**INFORMATION**
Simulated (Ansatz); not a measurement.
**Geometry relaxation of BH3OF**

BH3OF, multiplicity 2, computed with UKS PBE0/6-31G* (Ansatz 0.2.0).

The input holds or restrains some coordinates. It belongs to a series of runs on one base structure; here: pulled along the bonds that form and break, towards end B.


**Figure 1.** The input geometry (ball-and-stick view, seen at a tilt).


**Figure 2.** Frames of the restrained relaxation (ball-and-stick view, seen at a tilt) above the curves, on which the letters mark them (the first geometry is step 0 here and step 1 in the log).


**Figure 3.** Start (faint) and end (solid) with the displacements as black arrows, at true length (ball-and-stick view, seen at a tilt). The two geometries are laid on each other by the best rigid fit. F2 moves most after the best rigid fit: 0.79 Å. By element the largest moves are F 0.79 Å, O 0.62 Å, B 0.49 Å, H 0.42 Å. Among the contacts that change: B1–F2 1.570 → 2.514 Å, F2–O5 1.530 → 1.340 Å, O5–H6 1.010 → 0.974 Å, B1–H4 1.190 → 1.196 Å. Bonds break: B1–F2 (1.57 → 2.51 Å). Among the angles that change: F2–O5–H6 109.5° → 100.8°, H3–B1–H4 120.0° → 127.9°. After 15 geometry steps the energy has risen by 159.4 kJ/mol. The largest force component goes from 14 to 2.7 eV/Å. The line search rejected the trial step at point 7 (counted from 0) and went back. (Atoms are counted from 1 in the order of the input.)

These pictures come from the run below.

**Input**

**EXERCISE**
The full material has to be written out again exactly as shown.

**TASK RESULT**
Simulated (Ansatz); not a measurement.
**Geometry relaxation of BH3OF**

BH3OF, multiplicity 2, computed with UKS PBE0/6-31G* (Ansatz 0.2.0).

The input holds or restrains some coordinates. It belongs to a series of runs on one base structure; here: pulled along the bonds that form and break, towards end B.


**Figure 1.** The input geometry (ball-and-stick view, seen at a tilt).


**Figure 2.** Frames of the restrained relaxation (ball-and-stick view, seen at a tilt) above the curves, on which the letters mark them (the first geometry is step 0 here and step 1 in the log).


**Figure 3.** Start (faint) and end (solid) with the displacements as black arrows, at true length (ball-and-stick view, seen at a tilt). The two geometries are laid on each other by the best rigid fit. F2 moves most after the best rigid fit: 0.79 Å. By element the largest moves are F 0.79 Å, O 0.62 Å, B 0.49 Å, H 0.42 Å. Among the contacts that change: B1–F2 1.570 → 2.514 Å, F2–O5 1.530 → 1.340 Å, O5–H6 1.010 → 0.974 Å, B1–H4 1.190 → 1.196 Å. Bonds break: B1–F2 (1.57 → 2.51 Å). Among the angles that change: F2–O5–H6 109.5° → 100.8°, H3–B1–H4 120.0° → 127.9°. After 15 geometry steps the energy has risen by 159.4 kJ/mol. The largest force component goes from 14 to 2.7 eV/Å. The line search rejected the trial step at point 7 (counted from 0) and went back. (Atoms are counted from 1 in the order of the input.)

These pictures come from the run below.

**Input**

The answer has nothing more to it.